> Raw data:
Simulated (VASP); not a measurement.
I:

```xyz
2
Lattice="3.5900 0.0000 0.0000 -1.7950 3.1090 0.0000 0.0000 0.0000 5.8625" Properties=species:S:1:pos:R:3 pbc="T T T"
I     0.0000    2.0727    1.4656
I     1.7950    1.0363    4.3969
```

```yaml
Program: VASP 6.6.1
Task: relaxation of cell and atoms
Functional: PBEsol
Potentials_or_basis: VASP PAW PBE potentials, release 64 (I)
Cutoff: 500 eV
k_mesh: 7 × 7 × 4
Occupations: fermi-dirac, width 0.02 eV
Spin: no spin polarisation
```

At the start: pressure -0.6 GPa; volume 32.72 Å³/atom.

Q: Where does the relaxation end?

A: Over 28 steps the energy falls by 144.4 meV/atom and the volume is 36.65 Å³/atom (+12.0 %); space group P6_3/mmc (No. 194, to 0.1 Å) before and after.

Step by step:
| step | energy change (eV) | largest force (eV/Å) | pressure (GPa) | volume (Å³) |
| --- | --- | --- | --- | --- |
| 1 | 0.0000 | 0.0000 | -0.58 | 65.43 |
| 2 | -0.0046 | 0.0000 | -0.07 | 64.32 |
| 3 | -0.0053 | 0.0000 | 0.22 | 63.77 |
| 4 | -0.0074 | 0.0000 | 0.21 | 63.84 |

> Activity: What is needed is an exact copy of the entries above, from the first line through the line holding "0.22 | 63.77 |", with both of those lines kept; please give nothing else.

> Task answer:
Simulated (VASP); not a measurement.
I:

```xyz
2
Lattice="3.5900 0.0000 0.0000 -1.7950 3.1090 0.0000 0.0000 0.0000 5.8625" Properties=species:S:1:pos:R:3 pbc="T T T"
I     0.0000    2.0727    1.4656
I     1.7950    1.0363    4.3969
```

```yaml
Program: VASP 6.6.1
Task: relaxation of cell and atoms
Functional: PBEsol
Potentials_or_basis: VASP PAW PBE potentials, release 64 (I)
Cutoff: 500 eV
k_mesh: 7 × 7 × 4
Occupations: fermi-dirac, width 0.02 eV
Spin: no spin polarisation
```

At the start: pressure -0.6 GPa; volume 32.72 Å³/atom.

Q: Where does the relaxation end?

A: Over 28 steps the energy falls by 144.4 meV/atom and the volume is 36.65 Å³/atom (+12.0 %); space group P6_3/mmc (No. 194, to 0.1 Å) before and after.

Step by step:
| step | energy change (eV) | largest force (eV/Å) | pressure (GPa) | volume (Å³) |
| --- | --- | --- | --- | --- |
| 1 | 0.0000 | 0.0000 | -0.58 | 65.43 |
| 2 | -0.0046 | 0.0000 | -0.07 | 64.32 |
| 3 | -0.0053 | 0.0000 | 0.22 | 63.77 |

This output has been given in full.